#### [ASSIGNED TASK]
The lines from the start of the records through the one containing "The count of" are to be transcribed exactly, and nothing else.

#### [DATASET EXCERPTS]
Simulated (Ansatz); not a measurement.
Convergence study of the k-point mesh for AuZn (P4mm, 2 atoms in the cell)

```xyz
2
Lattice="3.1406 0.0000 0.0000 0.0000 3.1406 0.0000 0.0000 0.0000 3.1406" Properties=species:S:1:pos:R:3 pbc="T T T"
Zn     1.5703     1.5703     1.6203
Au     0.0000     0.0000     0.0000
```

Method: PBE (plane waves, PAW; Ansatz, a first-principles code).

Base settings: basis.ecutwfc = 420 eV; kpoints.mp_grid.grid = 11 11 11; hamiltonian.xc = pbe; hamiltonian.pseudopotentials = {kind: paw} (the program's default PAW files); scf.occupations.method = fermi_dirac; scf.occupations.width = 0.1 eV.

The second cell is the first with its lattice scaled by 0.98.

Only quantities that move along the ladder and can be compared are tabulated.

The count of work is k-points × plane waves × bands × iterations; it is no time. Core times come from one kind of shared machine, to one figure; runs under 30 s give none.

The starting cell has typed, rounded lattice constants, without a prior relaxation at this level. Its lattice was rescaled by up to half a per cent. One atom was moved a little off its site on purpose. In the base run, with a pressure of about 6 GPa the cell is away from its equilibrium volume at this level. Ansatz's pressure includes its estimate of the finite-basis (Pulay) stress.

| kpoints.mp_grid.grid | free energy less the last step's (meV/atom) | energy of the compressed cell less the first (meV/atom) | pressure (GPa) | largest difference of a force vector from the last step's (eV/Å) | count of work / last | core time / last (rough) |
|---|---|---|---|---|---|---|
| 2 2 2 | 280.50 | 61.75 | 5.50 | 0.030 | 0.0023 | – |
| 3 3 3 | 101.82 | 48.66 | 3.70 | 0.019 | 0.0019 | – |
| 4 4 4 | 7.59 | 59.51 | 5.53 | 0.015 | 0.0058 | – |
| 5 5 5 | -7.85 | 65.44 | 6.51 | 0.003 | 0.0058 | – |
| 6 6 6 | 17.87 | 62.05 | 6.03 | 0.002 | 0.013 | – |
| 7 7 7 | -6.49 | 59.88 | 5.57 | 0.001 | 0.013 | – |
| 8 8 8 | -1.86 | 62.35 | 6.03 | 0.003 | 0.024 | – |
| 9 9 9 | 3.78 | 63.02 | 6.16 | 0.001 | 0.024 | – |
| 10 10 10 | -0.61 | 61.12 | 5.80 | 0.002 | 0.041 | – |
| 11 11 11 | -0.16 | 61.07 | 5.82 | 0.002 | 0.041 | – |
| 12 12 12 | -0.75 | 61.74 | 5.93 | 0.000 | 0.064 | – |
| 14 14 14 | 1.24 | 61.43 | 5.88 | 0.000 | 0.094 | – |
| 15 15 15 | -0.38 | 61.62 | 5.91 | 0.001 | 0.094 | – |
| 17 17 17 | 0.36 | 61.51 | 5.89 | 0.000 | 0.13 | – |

#### [EXERCISE ANSWER]
Simulated (Ansatz); not a measurement.
Convergence study of the k-point mesh for AuZn (P4mm, 2 atoms in the cell)

```xyz
2
Lattice="3.1406 0.0000 0.0000 0.0000 3.1406 0.0000 0.0000 0.0000 3.1406" Properties=species:S:1:pos:R:3 pbc="T T T"
Zn     1.5703     1.5703     1.6203
Au     0.0000     0.0000     0.0000
```

Method: PBE (plane waves, PAW; Ansatz, a first-principles code).

Base settings: basis.ecutwfc = 420 eV; kpoints.mp_grid.grid = 11 11 11; hamiltonian.xc = pbe; hamiltonian.pseudopotentials = {kind: paw} (the program's default PAW files); scf.occupations.method = fermi_dirac; scf.occupations.width = 0.1 eV.

The second cell is the first with its lattice scaled by 0.98.

Only quantities that move along the ladder and can be compared are tabulated.

The count of work is k-points × plane waves × bands × iterations; it is no time. Core times come from one kind of shared machine, to one figure; runs under 30 s give none.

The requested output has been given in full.